ASSIGNMENT:
Once you have read the entries below, write them all out again exactly.

DATA FOR REVIEW:
_ _ _ _

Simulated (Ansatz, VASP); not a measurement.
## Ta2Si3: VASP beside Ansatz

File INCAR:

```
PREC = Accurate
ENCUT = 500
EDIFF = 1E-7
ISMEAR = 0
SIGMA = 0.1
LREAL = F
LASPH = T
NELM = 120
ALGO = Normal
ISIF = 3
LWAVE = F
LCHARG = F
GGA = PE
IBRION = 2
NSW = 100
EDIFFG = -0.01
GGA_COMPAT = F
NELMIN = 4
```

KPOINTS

_ _ _ _

TASK SOLUTION:
Simulated (Ansatz, VASP); not a measurement.
## Ta2Si3: VASP beside Ansatz

File INCAR:

```
PREC = Accurate
ENCUT = 500
EDIFF = 1E-7
ISMEAR = 0
SIGMA = 0.1
LREAL = F
LASPH = T
NELM = 120
ALGO = Normal
ISIF = 3
LWAVE = F
LCHARG = F
GGA = PE
IBRION = 2
NSW = 100
EDIFFG = -0.01
GGA_COMPAT = F
NELMIN = 4
```

KPOINTS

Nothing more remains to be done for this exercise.